→ INFORMATION:
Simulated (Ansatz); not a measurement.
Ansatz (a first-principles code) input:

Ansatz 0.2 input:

→ WORK INSTRUCTION: The full listing should be restated word for word.

→ REPLY:
Simulated (Ansatz); not a measurement.
Ansatz (a first-principles code) input:

Ansatz 0.2 input:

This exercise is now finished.